▸ **ASSIGNED TASK**
Only certain lines below are wanted: those starting at the line containing "One calculation is" and ending at the line containing "Method: plane waves, with", both included, each retyped exactly.

:: EXTRACTED DATA ::
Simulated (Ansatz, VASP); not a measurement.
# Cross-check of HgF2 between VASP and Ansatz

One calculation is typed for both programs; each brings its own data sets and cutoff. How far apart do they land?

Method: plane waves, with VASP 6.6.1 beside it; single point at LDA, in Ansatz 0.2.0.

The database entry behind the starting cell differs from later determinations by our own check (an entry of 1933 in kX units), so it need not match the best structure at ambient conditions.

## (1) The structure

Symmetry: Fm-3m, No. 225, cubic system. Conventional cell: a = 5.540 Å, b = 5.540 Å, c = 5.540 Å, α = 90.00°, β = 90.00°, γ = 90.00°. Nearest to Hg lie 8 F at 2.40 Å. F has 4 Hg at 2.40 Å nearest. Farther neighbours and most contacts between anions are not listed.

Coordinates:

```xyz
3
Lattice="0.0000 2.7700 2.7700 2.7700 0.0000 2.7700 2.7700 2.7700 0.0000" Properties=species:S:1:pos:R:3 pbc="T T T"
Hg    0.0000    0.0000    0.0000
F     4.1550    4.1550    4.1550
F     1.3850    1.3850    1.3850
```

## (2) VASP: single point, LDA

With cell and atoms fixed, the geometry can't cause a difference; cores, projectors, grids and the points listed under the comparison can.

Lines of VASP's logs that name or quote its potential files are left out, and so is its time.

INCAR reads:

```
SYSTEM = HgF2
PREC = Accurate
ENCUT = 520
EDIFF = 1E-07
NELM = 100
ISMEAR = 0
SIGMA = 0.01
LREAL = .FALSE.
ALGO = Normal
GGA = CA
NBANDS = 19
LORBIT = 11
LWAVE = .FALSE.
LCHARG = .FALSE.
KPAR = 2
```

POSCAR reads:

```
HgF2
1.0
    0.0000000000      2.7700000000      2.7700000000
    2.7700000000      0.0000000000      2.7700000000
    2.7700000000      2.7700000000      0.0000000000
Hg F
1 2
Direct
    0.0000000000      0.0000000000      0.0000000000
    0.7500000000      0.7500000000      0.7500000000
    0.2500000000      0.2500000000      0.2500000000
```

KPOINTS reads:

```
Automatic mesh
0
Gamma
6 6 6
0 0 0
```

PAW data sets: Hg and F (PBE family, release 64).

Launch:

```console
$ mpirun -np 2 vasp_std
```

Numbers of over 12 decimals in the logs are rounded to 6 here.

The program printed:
:::

▸ **EXERCISE RESPONSE**
One calculation is typed for both programs; each brings its own data sets and cutoff. How far apart do they land?

Method: plane waves, with VASP 6.6.1 beside it; single point at LDA, in Ansatz 0.2.0.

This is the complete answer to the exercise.